* Exercise
Each entry must be restated word for word, with nothing omitted.

* Material supplied
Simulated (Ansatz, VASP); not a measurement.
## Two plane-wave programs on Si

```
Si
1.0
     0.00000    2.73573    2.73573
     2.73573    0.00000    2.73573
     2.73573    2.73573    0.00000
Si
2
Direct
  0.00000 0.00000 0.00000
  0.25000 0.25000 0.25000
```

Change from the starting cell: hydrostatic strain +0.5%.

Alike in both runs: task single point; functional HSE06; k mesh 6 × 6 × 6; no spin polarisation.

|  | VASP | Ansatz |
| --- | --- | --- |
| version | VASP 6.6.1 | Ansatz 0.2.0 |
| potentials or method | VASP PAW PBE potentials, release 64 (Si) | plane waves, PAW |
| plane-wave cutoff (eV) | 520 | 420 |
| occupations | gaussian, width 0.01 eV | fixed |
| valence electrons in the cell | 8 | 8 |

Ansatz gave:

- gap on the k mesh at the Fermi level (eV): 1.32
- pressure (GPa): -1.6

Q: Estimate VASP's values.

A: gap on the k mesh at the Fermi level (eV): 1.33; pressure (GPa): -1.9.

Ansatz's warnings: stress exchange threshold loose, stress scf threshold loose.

* Expected answer
Simulated (Ansatz, VASP); not a measurement.
## Two plane-wave programs on Si

```
Si
1.0
     0.00000    2.73573    2.73573
     2.73573    0.00000    2.73573
     2.73573    2.73573    0.00000
Si
2
Direct
  0.00000 0.00000 0.00000
  0.25000 0.25000 0.25000
```

Change from the starting cell: hydrostatic strain +0.5%.

Alike in both runs: task single point; functional HSE06; k mesh 6 × 6 × 6; no spin polarisation.

|  | VASP | Ansatz |
| --- | --- | --- |
| version | VASP 6.6.1 | Ansatz 0.2.0 |
| potentials or method | VASP PAW PBE potentials, release 64 (Si) | plane waves, PAW |
| plane-wave cutoff (eV) | 520 | 420 |
| occupations | gaussian, width 0.01 eV | fixed |
| valence electrons in the cell | 8 | 8 |

Ansatz gave:

- gap on the k mesh at the Fermi level (eV): 1.32
- pressure (GPa): -1.6

Q: Estimate VASP's values.

A: gap on the k mesh at the Fermi level (eV): 1.33; pressure (GPa): -1.9.

Ansatz's warnings: stress exchange threshold loose, stress scf threshold loose.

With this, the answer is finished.